#### [Given records]
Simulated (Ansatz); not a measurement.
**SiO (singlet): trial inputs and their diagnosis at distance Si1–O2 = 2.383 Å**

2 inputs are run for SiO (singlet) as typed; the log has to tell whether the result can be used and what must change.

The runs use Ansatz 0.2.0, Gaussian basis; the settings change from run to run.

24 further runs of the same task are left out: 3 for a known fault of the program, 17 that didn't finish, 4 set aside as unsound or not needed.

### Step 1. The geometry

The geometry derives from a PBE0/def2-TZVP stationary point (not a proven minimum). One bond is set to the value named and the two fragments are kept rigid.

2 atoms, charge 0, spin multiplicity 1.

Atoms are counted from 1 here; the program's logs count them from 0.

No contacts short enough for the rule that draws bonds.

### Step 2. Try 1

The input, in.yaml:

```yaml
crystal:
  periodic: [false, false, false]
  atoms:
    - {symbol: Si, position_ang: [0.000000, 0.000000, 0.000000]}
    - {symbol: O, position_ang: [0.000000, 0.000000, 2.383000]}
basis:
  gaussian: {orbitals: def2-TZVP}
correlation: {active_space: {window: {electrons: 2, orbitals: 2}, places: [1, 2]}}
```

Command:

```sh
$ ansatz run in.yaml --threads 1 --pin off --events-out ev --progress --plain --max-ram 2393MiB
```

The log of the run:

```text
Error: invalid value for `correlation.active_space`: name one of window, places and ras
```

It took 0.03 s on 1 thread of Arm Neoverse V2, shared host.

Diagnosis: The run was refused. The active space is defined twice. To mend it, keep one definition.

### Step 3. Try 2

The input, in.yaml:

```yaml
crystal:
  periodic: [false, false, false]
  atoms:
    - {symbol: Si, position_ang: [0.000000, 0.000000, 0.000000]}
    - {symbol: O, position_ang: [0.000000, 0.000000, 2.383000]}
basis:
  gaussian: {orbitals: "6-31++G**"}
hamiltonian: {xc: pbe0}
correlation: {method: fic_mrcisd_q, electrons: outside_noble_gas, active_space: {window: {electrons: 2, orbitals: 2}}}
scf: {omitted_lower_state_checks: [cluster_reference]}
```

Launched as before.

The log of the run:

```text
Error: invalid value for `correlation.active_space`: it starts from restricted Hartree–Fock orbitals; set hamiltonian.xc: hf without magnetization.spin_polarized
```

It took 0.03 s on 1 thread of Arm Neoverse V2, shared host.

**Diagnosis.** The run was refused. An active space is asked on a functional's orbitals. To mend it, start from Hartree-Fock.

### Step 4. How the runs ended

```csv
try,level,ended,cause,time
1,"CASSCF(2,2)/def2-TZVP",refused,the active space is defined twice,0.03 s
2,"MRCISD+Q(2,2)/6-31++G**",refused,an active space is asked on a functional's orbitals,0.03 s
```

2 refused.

#### [Assignment]
Your output should be the listing's lines, exact and complete, from its first line to the line that contains "2 atoms, charge 0, spin multiplicity 1.", inclusive.

#### [Task result]
Simulated (Ansatz); not a measurement.
**SiO (singlet): trial inputs and their diagnosis at distance Si1–O2 = 2.383 Å**

2 inputs are run for SiO (singlet) as typed; the log has to tell whether the result can be used and what must change.

The runs use Ansatz 0.2.0, Gaussian basis; the settings change from run to run.

24 further runs of the same task are left out: 3 for a known fault of the program, 17 that didn't finish, 4 set aside as unsound or not needed.

### Step 1. The geometry

The geometry derives from a PBE0/def2-TZVP stationary point (not a proven minimum). One bond is set to the value named and the two fragments are kept rigid.

2 atoms, charge 0, spin multiplicity 1.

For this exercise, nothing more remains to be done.